▶ _Exercise_
Transcribe the data below verbatim from the line with "Band energies at" to the line with "No spin polarisation in the result.". Include both of those lines.

▶ _Material shown_
= = = =

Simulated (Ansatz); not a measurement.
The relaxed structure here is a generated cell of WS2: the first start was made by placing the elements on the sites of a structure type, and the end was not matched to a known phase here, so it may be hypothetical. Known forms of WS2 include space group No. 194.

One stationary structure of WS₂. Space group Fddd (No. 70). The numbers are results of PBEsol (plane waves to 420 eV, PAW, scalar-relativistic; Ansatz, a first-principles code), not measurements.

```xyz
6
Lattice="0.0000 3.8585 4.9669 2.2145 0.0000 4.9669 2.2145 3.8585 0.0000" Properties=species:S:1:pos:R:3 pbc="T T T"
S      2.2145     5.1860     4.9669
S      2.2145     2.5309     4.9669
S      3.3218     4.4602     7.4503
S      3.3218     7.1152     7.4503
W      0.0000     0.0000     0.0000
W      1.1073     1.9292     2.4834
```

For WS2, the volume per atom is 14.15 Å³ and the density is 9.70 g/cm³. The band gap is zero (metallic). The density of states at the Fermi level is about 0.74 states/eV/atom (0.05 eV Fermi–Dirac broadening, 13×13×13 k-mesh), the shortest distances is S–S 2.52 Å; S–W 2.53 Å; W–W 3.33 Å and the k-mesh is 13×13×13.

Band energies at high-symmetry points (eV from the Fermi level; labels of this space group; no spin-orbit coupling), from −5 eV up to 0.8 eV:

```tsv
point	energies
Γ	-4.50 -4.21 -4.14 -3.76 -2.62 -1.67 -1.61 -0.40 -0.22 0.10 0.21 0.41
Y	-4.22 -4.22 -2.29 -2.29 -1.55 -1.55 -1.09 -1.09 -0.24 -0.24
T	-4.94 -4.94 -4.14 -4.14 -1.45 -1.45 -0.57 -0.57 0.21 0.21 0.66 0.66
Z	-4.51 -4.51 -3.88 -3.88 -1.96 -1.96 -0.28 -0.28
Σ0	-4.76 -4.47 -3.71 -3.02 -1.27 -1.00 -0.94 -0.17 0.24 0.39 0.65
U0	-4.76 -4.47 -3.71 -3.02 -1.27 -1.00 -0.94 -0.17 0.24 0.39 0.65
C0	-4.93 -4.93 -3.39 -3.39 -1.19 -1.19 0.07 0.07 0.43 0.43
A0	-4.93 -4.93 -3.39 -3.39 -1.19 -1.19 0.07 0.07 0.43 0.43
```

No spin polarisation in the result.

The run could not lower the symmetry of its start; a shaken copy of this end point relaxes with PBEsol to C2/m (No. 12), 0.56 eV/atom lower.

= = = =

▶ _Written answer_
Band energies at high-symmetry points (eV from the Fermi level; labels of this space group; no spin-orbit coupling), from −5 eV up to 0.8 eV:

```tsv
point	energies
Γ	-4.50 -4.21 -4.14 -3.76 -2.62 -1.67 -1.61 -0.40 -0.22 0.10 0.21 0.41
Y	-4.22 -4.22 -2.29 -2.29 -1.55 -1.55 -1.09 -1.09 -0.24 -0.24
T	-4.94 -4.94 -4.14 -4.14 -1.45 -1.45 -0.57 -0.57 0.21 0.21 0.66 0.66
Z	-4.51 -4.51 -3.88 -3.88 -1.96 -1.96 -0.28 -0.28
Σ0	-4.76 -4.47 -3.71 -3.02 -1.27 -1.00 -0.94 -0.17 0.24 0.39 0.65
U0	-4.76 -4.47 -3.71 -3.02 -1.27 -1.00 -0.94 -0.17 0.24 0.39 0.65
C0	-4.93 -4.93 -3.39 -3.39 -1.19 -1.19 0.07 0.07 0.43 0.43
A0	-4.93 -4.93 -3.39 -3.39 -1.19 -1.19 0.07 0.07 0.43 0.43
```

No spin polarisation in the result.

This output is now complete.